The listing is to be reproduced in full, with no character altered.

Data section =>

■ ■ ■ ■ ■

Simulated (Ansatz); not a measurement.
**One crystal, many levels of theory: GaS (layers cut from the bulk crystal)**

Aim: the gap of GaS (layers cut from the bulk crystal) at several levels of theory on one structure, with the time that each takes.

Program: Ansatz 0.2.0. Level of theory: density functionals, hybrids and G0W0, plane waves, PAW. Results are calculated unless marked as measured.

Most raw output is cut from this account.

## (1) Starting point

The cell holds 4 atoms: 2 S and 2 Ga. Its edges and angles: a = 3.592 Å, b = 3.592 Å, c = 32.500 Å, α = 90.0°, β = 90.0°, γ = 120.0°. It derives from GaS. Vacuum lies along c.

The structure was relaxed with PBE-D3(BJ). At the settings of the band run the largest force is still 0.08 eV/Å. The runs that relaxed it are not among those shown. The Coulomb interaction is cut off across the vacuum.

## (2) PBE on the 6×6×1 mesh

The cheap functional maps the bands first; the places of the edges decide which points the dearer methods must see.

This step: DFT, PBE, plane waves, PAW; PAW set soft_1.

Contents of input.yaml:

■ ■ ■ ■ ■

Task result =>
Simulated (Ansatz); not a measurement.
**One crystal, many levels of theory: GaS (layers cut from the bulk crystal)**

Aim: the gap of GaS (layers cut from the bulk crystal) at several levels of theory on one structure, with the time that each takes.

Program: Ansatz 0.2.0. Level of theory: density functionals, hybrids and G0W0, plane waves, PAW. Results are calculated unless marked as measured.

Most raw output is cut from this account.

## (1) Starting point

The cell holds 4 atoms: 2 S and 2 Ga. Its edges and angles: a = 3.592 Å, b = 3.592 Å, c = 32.500 Å, α = 90.0°, β = 90.0°, γ = 120.0°. It derives from GaS. Vacuum lies along c.

The structure was relaxed with PBE-D3(BJ). At the settings of the band run the largest force is still 0.08 eV/Å. The runs that relaxed it are not among those shown. The Coulomb interaction is cut off across the vacuum.

## (2) PBE on the 6×6×1 mesh

The cheap functional maps the bands first; the places of the edges decide which points the dearer methods must see.

This step: DFT, PBE, plane waves, PAW; PAW set soft_1.

Contents of input.yaml:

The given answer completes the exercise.